▶ [EXTRACTED DATA]:
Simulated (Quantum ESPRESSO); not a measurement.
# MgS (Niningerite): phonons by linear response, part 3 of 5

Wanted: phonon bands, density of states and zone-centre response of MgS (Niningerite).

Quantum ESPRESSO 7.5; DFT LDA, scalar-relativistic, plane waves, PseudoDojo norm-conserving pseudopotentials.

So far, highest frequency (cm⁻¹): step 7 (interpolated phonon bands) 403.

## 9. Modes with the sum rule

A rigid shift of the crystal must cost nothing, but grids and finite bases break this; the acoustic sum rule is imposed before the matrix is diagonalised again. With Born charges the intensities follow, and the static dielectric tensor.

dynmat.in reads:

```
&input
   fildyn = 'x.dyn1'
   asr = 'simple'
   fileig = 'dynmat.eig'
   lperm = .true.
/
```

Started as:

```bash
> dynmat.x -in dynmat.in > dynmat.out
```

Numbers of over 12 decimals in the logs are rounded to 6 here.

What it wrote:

▶ [WORK ORDER]:
What are the lines above, starting at the one with "Wanted: phonon bands, density" and ending at the one with "Numbers of over"? Give them again exactly, and only them.

▶ [WRITTEN REPLY]:
Wanted: phonon bands, density of states and zone-centre response of MgS (Niningerite).

Quantum ESPRESSO 7.5; DFT LDA, scalar-relativistic, plane waves, PseudoDojo norm-conserving pseudopotentials.

So far, highest frequency (cm⁻¹): step 7 (interpolated phonon bands) 403.

## 9. Modes with the sum rule

A rigid shift of the crystal must cost nothing, but grids and finite bases break this; the acoustic sum rule is imposed before the matrix is diagonalised again. With Born charges the intensities follow, and the static dielectric tensor.

dynmat.in reads:

```
&input
   fildyn = 'x.dyn1'
   asr = 'simple'
   fileig = 'dynmat.eig'
   lperm = .true.
/
```

Started as:

```bash
> dynmat.x -in dynmat.in > dynmat.out
```

Numbers of over 12 decimals in the logs are rounded to 6 here.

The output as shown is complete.